========================

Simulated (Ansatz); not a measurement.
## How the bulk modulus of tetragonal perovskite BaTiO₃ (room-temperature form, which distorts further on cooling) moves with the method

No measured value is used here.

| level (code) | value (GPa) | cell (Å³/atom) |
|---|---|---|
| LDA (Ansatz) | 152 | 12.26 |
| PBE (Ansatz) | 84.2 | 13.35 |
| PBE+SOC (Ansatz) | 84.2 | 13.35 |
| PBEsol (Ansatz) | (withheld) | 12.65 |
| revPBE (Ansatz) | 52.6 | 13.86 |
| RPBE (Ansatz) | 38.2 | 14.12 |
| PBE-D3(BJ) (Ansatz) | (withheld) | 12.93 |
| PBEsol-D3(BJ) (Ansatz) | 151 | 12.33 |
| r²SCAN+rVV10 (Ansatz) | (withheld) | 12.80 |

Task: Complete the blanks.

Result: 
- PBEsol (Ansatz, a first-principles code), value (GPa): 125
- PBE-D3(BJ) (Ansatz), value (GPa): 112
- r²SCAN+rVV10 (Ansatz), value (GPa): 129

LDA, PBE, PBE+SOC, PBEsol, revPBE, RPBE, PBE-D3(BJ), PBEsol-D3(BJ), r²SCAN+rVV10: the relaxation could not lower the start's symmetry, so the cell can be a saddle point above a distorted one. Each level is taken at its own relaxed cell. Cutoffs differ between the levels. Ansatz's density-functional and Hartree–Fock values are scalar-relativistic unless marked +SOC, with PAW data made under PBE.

========================

Required action → Reproduce all the entries verbatim, leaving nothing out.

Task response →
Simulated (Ansatz); not a measurement.
## How the bulk modulus of tetragonal perovskite BaTiO₃ (room-temperature form, which distorts further on cooling) moves with the method

No measured value is used here.

| level (code) | value (GPa) | cell (Å³/atom) |
|---|---|---|
| LDA (Ansatz) | 152 | 12.26 |
| PBE (Ansatz) | 84.2 | 13.35 |
| PBE+SOC (Ansatz) | 84.2 | 13.35 |
| PBEsol (Ansatz) | (withheld) | 12.65 |
| revPBE (Ansatz) | 52.6 | 13.86 |
| RPBE (Ansatz) | 38.2 | 14.12 |
| PBE-D3(BJ) (Ansatz) | (withheld) | 12.93 |
| PBEsol-D3(BJ) (Ansatz) | 151 | 12.33 |
| r²SCAN+rVV10 (Ansatz) | (withheld) | 12.80 |

Task: Complete the blanks.

Result: 
- PBEsol (Ansatz, a first-principles code), value (GPa): 125
- PBE-D3(BJ) (Ansatz), value (GPa): 112
- r²SCAN+rVV10 (Ansatz), value (GPa): 129

LDA, PBE, PBE+SOC, PBEsol, revPBE, RPBE, PBE-D3(BJ), PBEsol-D3(BJ), r²SCAN+rVV10: the relaxation could not lower the start's symmetry, so the cell can be a saddle point above a distorted one. Each level is taken at its own relaxed cell. Cutoffs differ between the levels. Ansatz's density-functional and Hartree–Fock values are scalar-relativistic unless marked +SOC, with PAW data made under PBE.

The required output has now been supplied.